INFORMATION GIVEN:
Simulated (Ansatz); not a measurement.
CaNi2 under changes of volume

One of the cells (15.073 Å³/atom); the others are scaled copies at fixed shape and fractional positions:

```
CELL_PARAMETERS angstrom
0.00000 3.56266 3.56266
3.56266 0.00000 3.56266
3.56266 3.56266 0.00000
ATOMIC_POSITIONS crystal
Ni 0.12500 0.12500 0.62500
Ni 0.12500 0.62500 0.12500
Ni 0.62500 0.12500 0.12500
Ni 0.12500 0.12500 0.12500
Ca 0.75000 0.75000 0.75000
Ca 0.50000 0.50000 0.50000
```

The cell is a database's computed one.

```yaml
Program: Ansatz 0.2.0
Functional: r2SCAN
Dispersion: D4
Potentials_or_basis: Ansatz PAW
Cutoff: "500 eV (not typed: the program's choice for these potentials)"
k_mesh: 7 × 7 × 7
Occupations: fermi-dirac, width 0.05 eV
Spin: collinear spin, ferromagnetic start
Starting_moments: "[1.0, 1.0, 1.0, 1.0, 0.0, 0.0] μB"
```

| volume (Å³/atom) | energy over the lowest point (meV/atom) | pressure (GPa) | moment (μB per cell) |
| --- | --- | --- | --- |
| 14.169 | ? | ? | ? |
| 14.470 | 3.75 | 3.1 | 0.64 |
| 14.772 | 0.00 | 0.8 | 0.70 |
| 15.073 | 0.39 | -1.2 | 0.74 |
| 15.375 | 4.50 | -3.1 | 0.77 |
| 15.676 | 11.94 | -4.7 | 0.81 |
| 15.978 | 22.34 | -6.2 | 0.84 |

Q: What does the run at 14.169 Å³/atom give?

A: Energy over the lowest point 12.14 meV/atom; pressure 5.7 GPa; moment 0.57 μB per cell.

ACTION ITEM: Set down all of the entries again, keeping every line exactly as it is.

EXERCISE OUTPUT:
Simulated (Ansatz); not a measurement.
CaNi2 under changes of volume

One of the cells (15.073 Å³/atom); the others are scaled copies at fixed shape and fractional positions:

```
CELL_PARAMETERS angstrom
0.00000 3.56266 3.56266
3.56266 0.00000 3.56266
3.56266 3.56266 0.00000
ATOMIC_POSITIONS crystal
Ni 0.12500 0.12500 0.62500
Ni 0.12500 0.62500 0.12500
Ni 0.62500 0.12500 0.12500
Ni 0.12500 0.12500 0.12500
Ca 0.75000 0.75000 0.75000
Ca 0.50000 0.50000 0.50000
```

The cell is a database's computed one.

```yaml
Program: Ansatz 0.2.0
Functional: r2SCAN
Dispersion: D4
Potentials_or_basis: Ansatz PAW
Cutoff: "500 eV (not typed: the program's choice for these potentials)"
k_mesh: 7 × 7 × 7
Occupations: fermi-dirac, width 0.05 eV
Spin: collinear spin, ferromagnetic start
Starting_moments: "[1.0, 1.0, 1.0, 1.0, 0.0, 0.0] μB"
```

| volume (Å³/atom) | energy over the lowest point (meV/atom) | pressure (GPa) | moment (μB per cell) |
| --- | --- | --- | --- |
| 14.169 | ? | ? | ? |
| 14.470 | 3.75 | 3.1 | 0.64 |
| 14.772 | 0.00 | 0.8 | 0.70 |
| 15.073 | 0.39 | -1.2 | 0.74 |
| 15.375 | 4.50 | -3.1 | 0.77 |
| 15.676 | 11.94 | -4.7 | 0.81 |
| 15.978 | 22.34 | -6.2 | 0.84 |

Q: What does the run at 14.169 Å³/atom give?

A: Energy over the lowest point 12.14 meV/atom; pressure 5.7 GPa; moment 0.57 μB per cell.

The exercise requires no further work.